=== Begin Enclosure ===

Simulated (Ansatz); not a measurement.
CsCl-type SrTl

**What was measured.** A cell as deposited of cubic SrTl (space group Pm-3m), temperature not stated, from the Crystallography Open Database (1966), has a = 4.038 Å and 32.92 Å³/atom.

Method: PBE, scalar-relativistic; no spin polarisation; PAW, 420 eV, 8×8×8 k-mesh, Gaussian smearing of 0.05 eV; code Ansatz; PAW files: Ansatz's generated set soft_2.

=== End Enclosure ===

*Required action:*
Retype every entry without changing anything.

*Response area:*
Simulated (Ansatz); not a measurement.
CsCl-type SrTl

**What was measured.** A cell as deposited of cubic SrTl (space group Pm-3m), temperature not stated, from the Crystallography Open Database (1966), has a = 4.038 Å and 32.92 Å³/atom.

Method: PBE, scalar-relativistic; no spin polarisation; PAW, 420 eV, 8×8×8 k-mesh, Gaussian smearing of 0.05 eV; code Ansatz; PAW files: Ansatz's generated set soft_2.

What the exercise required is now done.